- **REQUIRED ACTION**
Keeping every word the same, return the listing from its first line until the line holding "Method: G0W0 on" has been returned as well.

- **EXERCISE DATA**
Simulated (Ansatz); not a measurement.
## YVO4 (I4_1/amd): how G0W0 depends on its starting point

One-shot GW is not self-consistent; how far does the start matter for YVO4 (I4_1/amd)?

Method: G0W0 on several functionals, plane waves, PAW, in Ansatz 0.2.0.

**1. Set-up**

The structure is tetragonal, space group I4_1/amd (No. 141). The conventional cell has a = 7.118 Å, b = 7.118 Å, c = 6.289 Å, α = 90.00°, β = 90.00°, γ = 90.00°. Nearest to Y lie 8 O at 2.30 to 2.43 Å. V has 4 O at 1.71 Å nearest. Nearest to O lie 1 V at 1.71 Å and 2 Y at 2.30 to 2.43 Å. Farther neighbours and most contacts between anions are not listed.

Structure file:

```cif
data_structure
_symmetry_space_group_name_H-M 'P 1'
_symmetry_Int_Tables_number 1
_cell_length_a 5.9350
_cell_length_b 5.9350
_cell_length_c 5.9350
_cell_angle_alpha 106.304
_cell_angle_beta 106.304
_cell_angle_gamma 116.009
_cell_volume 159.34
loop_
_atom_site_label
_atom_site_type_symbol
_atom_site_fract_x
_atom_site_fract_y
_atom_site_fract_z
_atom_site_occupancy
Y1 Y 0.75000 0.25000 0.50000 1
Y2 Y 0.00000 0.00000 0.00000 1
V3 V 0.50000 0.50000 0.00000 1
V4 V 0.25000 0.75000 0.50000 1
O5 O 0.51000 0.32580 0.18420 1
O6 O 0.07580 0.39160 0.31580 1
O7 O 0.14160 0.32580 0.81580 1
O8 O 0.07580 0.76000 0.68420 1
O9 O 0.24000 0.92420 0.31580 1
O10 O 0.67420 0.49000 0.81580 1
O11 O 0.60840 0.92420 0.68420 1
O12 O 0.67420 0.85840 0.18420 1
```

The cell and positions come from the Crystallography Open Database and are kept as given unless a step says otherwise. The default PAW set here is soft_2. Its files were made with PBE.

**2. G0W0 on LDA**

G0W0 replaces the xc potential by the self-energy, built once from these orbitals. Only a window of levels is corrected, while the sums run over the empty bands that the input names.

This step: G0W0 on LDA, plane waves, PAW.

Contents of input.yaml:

- **TASK OUTPUT**
Simulated (Ansatz); not a measurement.
## YVO4 (I4_1/amd): how G0W0 depends on its starting point

One-shot GW is not self-consistent; how far does the start matter for YVO4 (I4_1/amd)?

Method: G0W0 on several functionals, plane waves, PAW, in Ansatz 0.2.0.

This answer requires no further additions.